## ACTION ITEM
Every record that follows needs to be written out again, exactly.

## PROVIDED INFORMATION
[Start of section]
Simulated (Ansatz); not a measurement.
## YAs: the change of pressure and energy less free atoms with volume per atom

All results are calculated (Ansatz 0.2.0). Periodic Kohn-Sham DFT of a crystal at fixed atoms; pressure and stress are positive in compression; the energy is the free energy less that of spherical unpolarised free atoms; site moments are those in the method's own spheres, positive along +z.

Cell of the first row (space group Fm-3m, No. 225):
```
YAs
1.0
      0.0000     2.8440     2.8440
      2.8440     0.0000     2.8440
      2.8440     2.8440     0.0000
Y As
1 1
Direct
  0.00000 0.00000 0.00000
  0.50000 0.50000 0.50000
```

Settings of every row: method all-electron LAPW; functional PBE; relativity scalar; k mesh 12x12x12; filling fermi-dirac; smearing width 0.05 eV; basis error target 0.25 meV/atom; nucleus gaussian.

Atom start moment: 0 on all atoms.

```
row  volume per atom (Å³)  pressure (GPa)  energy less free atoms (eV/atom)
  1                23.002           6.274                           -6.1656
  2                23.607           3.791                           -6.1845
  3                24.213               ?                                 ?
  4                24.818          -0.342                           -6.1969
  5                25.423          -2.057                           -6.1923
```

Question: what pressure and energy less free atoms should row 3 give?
[End of section]

## RESPONSE BOX
Simulated (Ansatz); not a measurement.
## YAs: the change of pressure and energy less free atoms with volume per atom

All results are calculated (Ansatz 0.2.0). Periodic Kohn-Sham DFT of a crystal at fixed atoms; pressure and stress are positive in compression; the energy is the free energy less that of spherical unpolarised free atoms; site moments are those in the method's own spheres, positive along +z.

Cell of the first row (space group Fm-3m, No. 225):
```
YAs
1.0
      0.0000     2.8440     2.8440
      2.8440     0.0000     2.8440
      2.8440     2.8440     0.0000
Y As
1 1
Direct
  0.00000 0.00000 0.00000
  0.50000 0.50000 0.50000
```

Settings of every row: method all-electron LAPW; functional PBE; relativity scalar; k mesh 12x12x12; filling fermi-dirac; smearing width 0.05 eV; basis error target 0.25 meV/atom; nucleus gaussian.

Atom start moment: 0 on all atoms.

```
row  volume per atom (Å³)  pressure (GPa)  energy less free atoms (eV/atom)
  1                23.002           6.274                           -6.1656
  2                23.607           3.791                           -6.1845
  3                24.213               ?                                 ?
  4                24.818          -0.342                           -6.1969
  5                25.423          -2.057                           -6.1923
```

Question: what pressure and energy less free atoms should row 3 give?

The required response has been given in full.